**ASSIGNMENT**
The lines from the start of the data through the line containing "Q: How many sets" are to be reproduced exactly, both ends included.

**INPUT DATA**
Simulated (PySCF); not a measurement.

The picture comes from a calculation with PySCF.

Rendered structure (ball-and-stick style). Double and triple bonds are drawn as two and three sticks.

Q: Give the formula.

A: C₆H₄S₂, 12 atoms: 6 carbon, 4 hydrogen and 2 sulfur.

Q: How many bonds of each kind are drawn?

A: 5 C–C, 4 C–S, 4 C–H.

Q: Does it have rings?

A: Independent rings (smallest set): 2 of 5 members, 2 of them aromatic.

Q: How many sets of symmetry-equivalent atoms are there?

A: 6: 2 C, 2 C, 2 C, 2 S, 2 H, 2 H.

**EXERCISE OUTPUT**
Simulated (PySCF); not a measurement.

The picture comes from a calculation with PySCF.

Rendered structure (ball-and-stick style). Double and triple bonds are drawn as two and three sticks.

Q: Give the formula.

A: C₆H₄S₂, 12 atoms: 6 carbon, 4 hydrogen and 2 sulfur.

Q: How many bonds of each kind are drawn?

A: 5 C–C, 4 C–S, 4 C–H.

Q: Does it have rings?

A: Independent rings (smallest set): 2 of 5 members, 2 of them aromatic.

Q: How many sets of symmetry-equivalent atoms are there?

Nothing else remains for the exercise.